---+---

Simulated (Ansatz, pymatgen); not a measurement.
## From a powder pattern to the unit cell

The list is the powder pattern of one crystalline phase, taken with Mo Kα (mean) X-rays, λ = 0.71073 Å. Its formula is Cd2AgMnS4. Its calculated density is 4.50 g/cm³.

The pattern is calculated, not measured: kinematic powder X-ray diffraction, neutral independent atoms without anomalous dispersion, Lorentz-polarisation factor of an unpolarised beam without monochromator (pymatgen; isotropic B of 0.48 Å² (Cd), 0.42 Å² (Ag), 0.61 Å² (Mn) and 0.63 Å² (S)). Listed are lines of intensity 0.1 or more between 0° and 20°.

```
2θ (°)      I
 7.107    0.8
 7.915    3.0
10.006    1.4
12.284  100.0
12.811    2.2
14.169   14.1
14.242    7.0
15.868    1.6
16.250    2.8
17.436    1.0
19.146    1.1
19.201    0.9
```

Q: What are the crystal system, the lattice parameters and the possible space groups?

---+---

* Work item *
Quote the listing word for word from its first line through the line in which "The list is" appears.

* Exercise result *
Simulated (Ansatz, pymatgen); not a measurement.
## From a powder pattern to the unit cell

The list is the powder pattern of one crystalline phase, taken with Mo Kα (mean) X-rays, λ = 0.71073 Å. Its formula is Cd2AgMnS4. Its calculated density is 4.50 g/cm³.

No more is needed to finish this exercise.